Requirement
With the records below as your source, retype each line exactly from the top down to the line that contains "The chain of", and include that line.

Data provided
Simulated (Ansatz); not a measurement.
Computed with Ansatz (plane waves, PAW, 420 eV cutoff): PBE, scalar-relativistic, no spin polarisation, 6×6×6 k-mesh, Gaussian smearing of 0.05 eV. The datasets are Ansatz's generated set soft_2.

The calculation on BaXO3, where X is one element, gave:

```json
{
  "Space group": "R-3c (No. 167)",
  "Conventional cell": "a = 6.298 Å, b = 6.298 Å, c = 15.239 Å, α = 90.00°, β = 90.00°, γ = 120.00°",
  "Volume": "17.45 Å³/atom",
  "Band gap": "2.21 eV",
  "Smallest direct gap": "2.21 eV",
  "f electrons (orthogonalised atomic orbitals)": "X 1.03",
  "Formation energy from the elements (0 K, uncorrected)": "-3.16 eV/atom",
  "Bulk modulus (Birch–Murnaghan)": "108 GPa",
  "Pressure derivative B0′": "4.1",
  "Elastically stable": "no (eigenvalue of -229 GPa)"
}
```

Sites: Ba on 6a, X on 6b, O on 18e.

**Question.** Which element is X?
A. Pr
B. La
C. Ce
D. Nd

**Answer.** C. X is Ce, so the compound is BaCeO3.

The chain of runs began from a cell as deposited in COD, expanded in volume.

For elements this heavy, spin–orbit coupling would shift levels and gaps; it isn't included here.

Response
Simulated (Ansatz); not a measurement.
Computed with Ansatz (plane waves, PAW, 420 eV cutoff): PBE, scalar-relativistic, no spin polarisation, 6×6×6 k-mesh, Gaussian smearing of 0.05 eV. The datasets are Ansatz's generated set soft_2.

The calculation on BaXO3, where X is one element, gave:

```json
{
  "Space group": "R-3c (No. 167)",
  "Conventional cell": "a = 6.298 Å, b = 6.298 Å, c = 15.239 Å, α = 90.00°, β = 90.00°, γ = 120.00°",
  "Volume": "17.45 Å³/atom",
  "Band gap": "2.21 eV",
  "Smallest direct gap": "2.21 eV",
  "f electrons (orthogonalised atomic orbitals)": "X 1.03",
  "Formation energy from the elements (0 K, uncorrected)": "-3.16 eV/atom",
  "Bulk modulus (Birch–Murnaghan)": "108 GPa",
  "Pressure derivative B0′": "4.1",
  "Elastically stable": "no (eigenvalue of -229 GPa)"
}
```

Sites: Ba on 6a, X on 6b, O on 18e.

**Question.** Which element is X?
A. Pr
B. La
C. Ce
D. Nd

**Answer.** C. X is Ce, so the compound is BaCeO3.

The chain of runs began from a cell as deposited in COD, expanded in volume.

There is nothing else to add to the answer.